■ ACTION ITEM
From the line with "Alike in both" through the line with "VASP | Ansatz |", inclusive, return each line of the data below exactly and leave the rest out.

(RECORDED INFORMATION)

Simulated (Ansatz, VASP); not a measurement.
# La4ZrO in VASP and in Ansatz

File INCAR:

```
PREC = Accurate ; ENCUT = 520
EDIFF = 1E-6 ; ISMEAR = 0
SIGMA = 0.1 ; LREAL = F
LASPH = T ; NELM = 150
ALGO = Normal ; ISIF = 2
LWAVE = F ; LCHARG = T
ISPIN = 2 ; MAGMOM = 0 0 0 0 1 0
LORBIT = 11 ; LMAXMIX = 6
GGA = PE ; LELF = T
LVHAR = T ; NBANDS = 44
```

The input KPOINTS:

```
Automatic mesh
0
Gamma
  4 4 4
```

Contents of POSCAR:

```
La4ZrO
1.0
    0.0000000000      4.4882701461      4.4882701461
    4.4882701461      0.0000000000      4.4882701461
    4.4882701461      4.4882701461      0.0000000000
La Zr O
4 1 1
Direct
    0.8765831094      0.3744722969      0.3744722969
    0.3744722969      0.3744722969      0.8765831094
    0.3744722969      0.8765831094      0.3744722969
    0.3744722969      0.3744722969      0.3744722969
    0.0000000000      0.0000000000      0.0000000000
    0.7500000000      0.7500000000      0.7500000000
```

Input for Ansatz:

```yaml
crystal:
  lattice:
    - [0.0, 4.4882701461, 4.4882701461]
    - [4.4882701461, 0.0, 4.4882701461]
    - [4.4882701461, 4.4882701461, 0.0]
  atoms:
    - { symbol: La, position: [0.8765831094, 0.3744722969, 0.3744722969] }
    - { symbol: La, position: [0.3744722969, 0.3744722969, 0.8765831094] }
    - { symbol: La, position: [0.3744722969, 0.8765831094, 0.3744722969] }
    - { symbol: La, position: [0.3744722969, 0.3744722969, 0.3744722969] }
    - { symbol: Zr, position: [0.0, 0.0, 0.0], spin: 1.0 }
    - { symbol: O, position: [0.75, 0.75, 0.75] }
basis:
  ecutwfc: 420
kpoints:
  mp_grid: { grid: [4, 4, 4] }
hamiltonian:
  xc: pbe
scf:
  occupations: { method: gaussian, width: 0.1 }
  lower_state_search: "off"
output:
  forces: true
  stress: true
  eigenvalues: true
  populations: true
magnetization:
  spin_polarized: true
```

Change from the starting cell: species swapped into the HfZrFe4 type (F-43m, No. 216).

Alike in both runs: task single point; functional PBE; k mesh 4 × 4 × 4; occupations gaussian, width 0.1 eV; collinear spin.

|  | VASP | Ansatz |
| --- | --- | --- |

(End RECORDED INFORMATION)

■ PROBLEM SOLUTION
Alike in both runs: task single point; functional PBE; k mesh 4 × 4 × 4; occupations gaussian, width 0.1 eV; collinear spin.

|  | VASP | Ansatz |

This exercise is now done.